***** Excerpted data *****
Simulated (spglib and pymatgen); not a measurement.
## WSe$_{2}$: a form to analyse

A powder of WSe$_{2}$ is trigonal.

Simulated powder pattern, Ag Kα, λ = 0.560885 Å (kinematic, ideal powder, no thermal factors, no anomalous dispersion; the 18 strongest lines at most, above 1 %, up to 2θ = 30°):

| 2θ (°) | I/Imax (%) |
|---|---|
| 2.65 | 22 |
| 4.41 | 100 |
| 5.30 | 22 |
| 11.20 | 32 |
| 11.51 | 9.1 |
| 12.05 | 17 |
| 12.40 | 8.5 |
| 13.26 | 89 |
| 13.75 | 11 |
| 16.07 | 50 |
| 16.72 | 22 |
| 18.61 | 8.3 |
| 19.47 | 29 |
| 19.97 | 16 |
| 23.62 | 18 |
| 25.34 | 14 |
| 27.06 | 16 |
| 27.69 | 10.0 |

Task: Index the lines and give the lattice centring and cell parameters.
*****

[Requirement]: A verbatim copy of all the records is required. Write it out in full.

[Answer section]:
Simulated (spglib and pymatgen); not a measurement.
## WSe$_{2}$: a form to analyse

A powder of WSe$_{2}$ is trigonal.

Simulated powder pattern, Ag Kα, λ = 0.560885 Å (kinematic, ideal powder, no thermal factors, no anomalous dispersion; the 18 strongest lines at most, above 1 %, up to 2θ = 30°):

| 2θ (°) | I/Imax (%) |
|---|---|
| 2.65 | 22 |
| 4.41 | 100 |
| 5.30 | 22 |
| 11.20 | 32 |
| 11.51 | 9.1 |
| 12.05 | 17 |
| 12.40 | 8.5 |
| 13.26 | 89 |
| 13.75 | 11 |
| 16.07 | 50 |
| 16.72 | 22 |
| 18.61 | 8.3 |
| 19.47 | 29 |
| 19.97 | 16 |
| 23.62 | 18 |
| 25.34 | 14 |
| 27.06 | 16 |
| 27.69 | 10.0 |

Task: Index the lines and give the lattice centring and cell parameters.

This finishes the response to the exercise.